WORK INSTRUCTION: Reproduce the entries below in full, word for word.

DATA RECORDS:

┏━━

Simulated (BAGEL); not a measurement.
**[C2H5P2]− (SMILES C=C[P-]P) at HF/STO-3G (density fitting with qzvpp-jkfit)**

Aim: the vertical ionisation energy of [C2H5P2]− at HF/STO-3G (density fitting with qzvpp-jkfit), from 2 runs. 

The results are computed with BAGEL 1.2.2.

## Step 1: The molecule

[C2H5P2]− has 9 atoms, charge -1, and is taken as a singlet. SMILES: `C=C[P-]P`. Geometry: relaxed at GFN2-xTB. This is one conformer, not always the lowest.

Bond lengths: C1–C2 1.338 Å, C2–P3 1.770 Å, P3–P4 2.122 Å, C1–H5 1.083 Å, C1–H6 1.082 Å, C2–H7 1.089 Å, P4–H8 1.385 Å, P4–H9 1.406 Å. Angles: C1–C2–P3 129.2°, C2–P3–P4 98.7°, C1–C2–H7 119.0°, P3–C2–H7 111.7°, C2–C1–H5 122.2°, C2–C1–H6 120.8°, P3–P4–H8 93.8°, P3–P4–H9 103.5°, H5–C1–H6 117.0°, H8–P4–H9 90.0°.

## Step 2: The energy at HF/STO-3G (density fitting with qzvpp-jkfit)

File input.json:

┗━━

EXPECTED ANSWER:
Simulated (BAGEL); not a measurement.
**[C2H5P2]− (SMILES C=C[P-]P) at HF/STO-3G (density fitting with qzvpp-jkfit)**

Aim: the vertical ionisation energy of [C2H5P2]− at HF/STO-3G (density fitting with qzvpp-jkfit), from 2 runs. 

The results are computed with BAGEL 1.2.2.

## Step 1: The molecule

[C2H5P2]− has 9 atoms, charge -1, and is taken as a singlet. SMILES: `C=C[P-]P`. Geometry: relaxed at GFN2-xTB. This is one conformer, not always the lowest.

Bond lengths: C1–C2 1.338 Å, C2–P3 1.770 Å, P3–P4 2.122 Å, C1–H5 1.083 Å, C1–H6 1.082 Å, C2–H7 1.089 Å, P4–H8 1.385 Å, P4–H9 1.406 Å. Angles: C1–C2–P3 129.2°, C2–P3–P4 98.7°, C1–C2–H7 119.0°, P3–C2–H7 111.7°, C2–C1–H5 122.2°, C2–C1–H6 120.8°, P3–P4–H8 93.8°, P3–P4–H9 103.5°, H5–C1–H6 117.0°, H8–P4–H9 90.0°.

## Step 2: The energy at HF/STO-3G (density fitting with qzvpp-jkfit)

File input.json:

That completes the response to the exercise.